- **Requirement**: Write out the listing below exactly, beginning at its first line and ending with the line that contains "## 1. The structure".

-*-*-
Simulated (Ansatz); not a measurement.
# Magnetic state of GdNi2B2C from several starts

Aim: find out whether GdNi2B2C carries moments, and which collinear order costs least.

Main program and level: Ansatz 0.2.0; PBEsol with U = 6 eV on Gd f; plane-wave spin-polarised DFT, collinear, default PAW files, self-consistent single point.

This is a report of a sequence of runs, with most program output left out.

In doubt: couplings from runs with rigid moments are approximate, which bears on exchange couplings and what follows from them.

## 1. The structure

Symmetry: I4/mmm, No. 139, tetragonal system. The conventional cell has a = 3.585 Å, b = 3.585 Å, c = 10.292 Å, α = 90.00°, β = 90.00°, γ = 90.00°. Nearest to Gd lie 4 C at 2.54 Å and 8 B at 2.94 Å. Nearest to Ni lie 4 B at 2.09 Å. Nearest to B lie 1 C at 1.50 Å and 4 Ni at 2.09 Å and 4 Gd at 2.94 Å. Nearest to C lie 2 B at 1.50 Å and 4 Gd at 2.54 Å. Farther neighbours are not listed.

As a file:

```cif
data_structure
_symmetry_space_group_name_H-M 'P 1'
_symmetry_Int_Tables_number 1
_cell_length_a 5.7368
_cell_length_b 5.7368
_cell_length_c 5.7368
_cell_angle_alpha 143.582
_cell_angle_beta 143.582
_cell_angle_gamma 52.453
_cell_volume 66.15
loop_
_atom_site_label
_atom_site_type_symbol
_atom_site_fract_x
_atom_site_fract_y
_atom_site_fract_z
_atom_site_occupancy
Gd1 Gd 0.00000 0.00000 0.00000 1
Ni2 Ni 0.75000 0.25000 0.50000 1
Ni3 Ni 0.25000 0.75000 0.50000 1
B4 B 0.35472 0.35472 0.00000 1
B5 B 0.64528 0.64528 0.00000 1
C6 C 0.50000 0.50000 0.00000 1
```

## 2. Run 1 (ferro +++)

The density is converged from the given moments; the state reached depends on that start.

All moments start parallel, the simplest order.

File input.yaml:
-*-*-

- **Written reply**:
Simulated (Ansatz); not a measurement.
# Magnetic state of GdNi2B2C from several starts

Aim: find out whether GdNi2B2C carries moments, and which collinear order costs least.

Main program and level: Ansatz 0.2.0; PBEsol with U = 6 eV on Gd f; plane-wave spin-polarised DFT, collinear, default PAW files, self-consistent single point.

This is a report of a sequence of runs, with most program output left out.

In doubt: couplings from runs with rigid moments are approximate, which bears on exchange couplings and what follows from them.

## 1. The structure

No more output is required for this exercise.